Given records>
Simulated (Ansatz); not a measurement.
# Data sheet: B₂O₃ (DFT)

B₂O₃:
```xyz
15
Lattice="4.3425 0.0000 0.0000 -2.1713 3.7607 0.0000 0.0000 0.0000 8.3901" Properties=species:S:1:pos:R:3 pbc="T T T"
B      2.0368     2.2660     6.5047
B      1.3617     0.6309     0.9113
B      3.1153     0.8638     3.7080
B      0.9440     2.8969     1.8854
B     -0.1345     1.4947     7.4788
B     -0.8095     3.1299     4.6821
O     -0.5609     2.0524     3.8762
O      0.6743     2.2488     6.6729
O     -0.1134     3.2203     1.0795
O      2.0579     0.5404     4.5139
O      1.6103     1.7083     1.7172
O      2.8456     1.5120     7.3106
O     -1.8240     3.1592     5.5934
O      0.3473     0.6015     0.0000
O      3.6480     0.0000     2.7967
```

Work order>
The records above are to be given again in full, exactly as written.

Response area>
Simulated (Ansatz); not a measurement.
# Data sheet: B₂O₃ (DFT)

B₂O₃:
```xyz
15
Lattice="4.3425 0.0000 0.0000 -2.1713 3.7607 0.0000 0.0000 0.0000 8.3901" Properties=species:S:1:pos:R:3 pbc="T T T"
B      2.0368     2.2660     6.5047
B      1.3617     0.6309     0.9113
B      3.1153     0.8638     3.7080
B      0.9440     2.8969     1.8854
B     -0.1345     1.4947     7.4788
B     -0.8095     3.1299     4.6821
O     -0.5609     2.0524     3.8762
O      0.6743     2.2488     6.6729
O     -0.1134     3.2203     1.0795
O      2.0579     0.5404     4.5139
O      1.6103     1.7083     1.7172
O      2.8456     1.5120     7.3106
O     -1.8240     3.1592     5.5934
O      0.3473     0.6015     0.0000
O      3.6480     0.0000     2.7967
```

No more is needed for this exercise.